★ ★ ★ ★ ★

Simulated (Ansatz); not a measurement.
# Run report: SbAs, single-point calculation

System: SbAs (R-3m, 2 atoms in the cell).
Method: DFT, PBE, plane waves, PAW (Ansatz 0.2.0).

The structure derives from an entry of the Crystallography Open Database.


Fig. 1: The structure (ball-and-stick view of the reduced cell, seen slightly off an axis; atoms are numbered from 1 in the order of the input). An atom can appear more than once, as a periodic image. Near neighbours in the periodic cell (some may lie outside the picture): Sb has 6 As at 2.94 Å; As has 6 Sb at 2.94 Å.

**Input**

★ ★ ★ ★ ★

§ ACTION ITEM:
Working from the data above, extract solely the lines from the one containing "# Run report: SbAs, single-point calculation" through the one containing "Fig. 1: The", exactly as they appear, both included.

§ EXERCISE ANSWER:
# Run report: SbAs, single-point calculation

System: SbAs (R-3m, 2 atoms in the cell).
Method: DFT, PBE, plane waves, PAW (Ansatz 0.2.0).

The structure derives from an entry of the Crystallography Open Database.


Fig. 1: The structure (ball-and-stick view of the reduced cell, seen slightly off an axis; atoms are numbered from 1 in the order of the input). An atom can appear more than once, as a periodic image. Near neighbours in the periodic cell (some may lie outside the picture): Sb has 6 As at 2.94 Å; As has 6 Sb at 2.94 Å.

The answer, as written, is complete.